> **EXERCISE**: Reproduce the records word for word, from the first line to the line containing "What does the picture show?".

> **DATA SUPPLIED**:
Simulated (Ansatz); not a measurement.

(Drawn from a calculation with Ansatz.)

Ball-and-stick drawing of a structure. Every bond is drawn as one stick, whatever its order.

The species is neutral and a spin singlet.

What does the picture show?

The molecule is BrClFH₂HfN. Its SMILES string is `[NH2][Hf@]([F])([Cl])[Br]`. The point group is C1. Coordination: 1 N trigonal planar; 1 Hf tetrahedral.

> **TASK RESPONSE**:
Simulated (Ansatz); not a measurement.

(Drawn from a calculation with Ansatz.)

Ball-and-stick drawing of a structure. Every bond is drawn as one stick, whatever its order.

The species is neutral and a spin singlet.

What does the picture show?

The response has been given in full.